▶ BRIEF:
Write out the records below once more, exactly and completely.

==============================
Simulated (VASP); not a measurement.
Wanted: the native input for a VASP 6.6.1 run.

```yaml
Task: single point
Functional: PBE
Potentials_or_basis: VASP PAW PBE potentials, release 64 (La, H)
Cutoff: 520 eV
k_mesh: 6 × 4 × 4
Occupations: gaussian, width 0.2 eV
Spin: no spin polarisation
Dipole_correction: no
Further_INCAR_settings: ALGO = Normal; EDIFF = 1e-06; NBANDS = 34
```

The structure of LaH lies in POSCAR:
==============================

▶ EXPECTED ANSWER:
Simulated (VASP); not a measurement.
Wanted: the native input for a VASP 6.6.1 run.

```yaml
Task: single point
Functional: PBE
Potentials_or_basis: VASP PAW PBE potentials, release 64 (La, H)
Cutoff: 520 eV
k_mesh: 6 × 4 × 4
Occupations: gaussian, width 0.2 eV
Spin: no spin polarisation
Dipole_correction: no
Further_INCAR_settings: ALGO = Normal; EDIFF = 1e-06; NBANDS = 34
```

The structure of LaH lies in POSCAR:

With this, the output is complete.